Required action:
Among the records that follow, find the line with "Problem. Predict the pressure." and the line with "Solution. -4.1 GPa.". Set down those lines and all lines between them exactly, without adding anything.

----- Provided data -----

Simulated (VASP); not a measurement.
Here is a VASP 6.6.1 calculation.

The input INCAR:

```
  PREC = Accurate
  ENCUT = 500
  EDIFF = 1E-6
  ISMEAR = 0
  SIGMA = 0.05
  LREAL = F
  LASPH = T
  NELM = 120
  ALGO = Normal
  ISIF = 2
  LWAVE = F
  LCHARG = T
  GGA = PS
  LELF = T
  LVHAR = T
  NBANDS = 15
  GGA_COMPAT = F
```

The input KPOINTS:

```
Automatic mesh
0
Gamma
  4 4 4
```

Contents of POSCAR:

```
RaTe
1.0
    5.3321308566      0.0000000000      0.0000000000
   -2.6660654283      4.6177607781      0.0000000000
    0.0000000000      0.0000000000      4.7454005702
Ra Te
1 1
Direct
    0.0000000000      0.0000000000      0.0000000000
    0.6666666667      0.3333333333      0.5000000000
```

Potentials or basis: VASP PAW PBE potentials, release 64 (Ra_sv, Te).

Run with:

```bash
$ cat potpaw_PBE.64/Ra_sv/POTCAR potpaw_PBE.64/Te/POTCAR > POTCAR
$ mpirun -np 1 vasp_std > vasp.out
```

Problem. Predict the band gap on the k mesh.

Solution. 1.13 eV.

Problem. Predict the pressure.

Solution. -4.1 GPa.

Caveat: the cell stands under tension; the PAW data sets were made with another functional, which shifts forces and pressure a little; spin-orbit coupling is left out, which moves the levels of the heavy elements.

-----

Reply:
Problem. Predict the pressure.

Solution. -4.1 GPa.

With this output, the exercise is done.